- Stored data:
◇ ◇ ◇

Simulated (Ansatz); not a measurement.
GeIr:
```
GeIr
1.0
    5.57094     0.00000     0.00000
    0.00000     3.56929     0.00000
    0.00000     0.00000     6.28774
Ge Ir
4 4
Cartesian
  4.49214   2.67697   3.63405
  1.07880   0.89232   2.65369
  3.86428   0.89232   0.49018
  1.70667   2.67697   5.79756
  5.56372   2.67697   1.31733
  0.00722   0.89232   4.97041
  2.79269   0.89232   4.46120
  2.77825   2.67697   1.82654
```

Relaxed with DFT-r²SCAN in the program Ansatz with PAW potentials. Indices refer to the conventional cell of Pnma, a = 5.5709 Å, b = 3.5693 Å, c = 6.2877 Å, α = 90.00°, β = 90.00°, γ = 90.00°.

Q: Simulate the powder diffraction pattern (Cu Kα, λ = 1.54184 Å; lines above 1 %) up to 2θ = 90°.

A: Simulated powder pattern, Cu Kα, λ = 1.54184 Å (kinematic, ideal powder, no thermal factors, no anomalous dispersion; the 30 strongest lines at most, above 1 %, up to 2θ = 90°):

◇ ◇ ◇

Each line between the start of the listing above and the line containing "Relaxed with DFT-r²SCAN", with both ends counted, is to be set down unchanged.

- Problem solution:
Simulated (Ansatz); not a measurement.
GeIr:
```
GeIr
1.0
    5.57094     0.00000     0.00000
    0.00000     3.56929     0.00000
    0.00000     0.00000     6.28774
Ge Ir
4 4
Cartesian
  4.49214   2.67697   3.63405
  1.07880   0.89232   2.65369
  3.86428   0.89232   0.49018
  1.70667   2.67697   5.79756
  5.56372   2.67697   1.31733
  0.00722   0.89232   4.97041
  2.79269   0.89232   4.46120
  2.77825   2.67697   1.82654
```

Relaxed with DFT-r²SCAN in the program Ansatz with PAW potentials. Indices refer to the conventional cell of Pnma, a = 5.5709 Å, b = 3.5693 Å, c = 6.2877 Å, α = 90.00°, β = 90.00°, γ = 90.00°.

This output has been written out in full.